• [Exercise]
Find "Answer. The Sherman" and "Where are the minima at 2.18 keV?" in the records below. Copy the lines holding them and every line between, exactly, and no others.

──────── Data section

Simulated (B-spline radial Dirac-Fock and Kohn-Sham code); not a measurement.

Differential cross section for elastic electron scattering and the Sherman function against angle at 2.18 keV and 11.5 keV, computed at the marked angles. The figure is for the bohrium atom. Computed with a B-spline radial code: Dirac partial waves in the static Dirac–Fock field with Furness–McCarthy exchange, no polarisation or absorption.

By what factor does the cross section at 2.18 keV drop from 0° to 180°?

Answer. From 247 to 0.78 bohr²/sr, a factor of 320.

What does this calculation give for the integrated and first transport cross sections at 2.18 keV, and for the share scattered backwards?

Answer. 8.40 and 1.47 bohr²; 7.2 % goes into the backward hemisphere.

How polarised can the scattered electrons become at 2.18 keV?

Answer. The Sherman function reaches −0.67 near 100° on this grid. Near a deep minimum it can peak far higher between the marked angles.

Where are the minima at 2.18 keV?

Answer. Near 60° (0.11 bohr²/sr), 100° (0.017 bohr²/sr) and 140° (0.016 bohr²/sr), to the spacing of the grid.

────────────────

• [Exercise solution]
Answer. The Sherman function reaches −0.67 near 100° on this grid. Near a deep minimum it can peak far higher between the marked angles.

Where are the minima at 2.18 keV?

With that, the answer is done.